• • • • • • •

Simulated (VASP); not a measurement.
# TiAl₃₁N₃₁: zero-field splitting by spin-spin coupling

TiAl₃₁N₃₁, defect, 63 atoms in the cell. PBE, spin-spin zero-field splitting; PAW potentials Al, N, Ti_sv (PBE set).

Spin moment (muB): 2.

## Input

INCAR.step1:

• • • • • • •

* Requirement
Restate the entries above, keeping every word intact.

* Problem solution
Simulated (VASP); not a measurement.
# TiAl₃₁N₃₁: zero-field splitting by spin-spin coupling

TiAl₃₁N₃₁, defect, 63 atoms in the cell. PBE, spin-spin zero-field splitting; PAW potentials Al, N, Ti_sv (PBE set).

Spin moment (muB): 2.

## Input

INCAR.step1:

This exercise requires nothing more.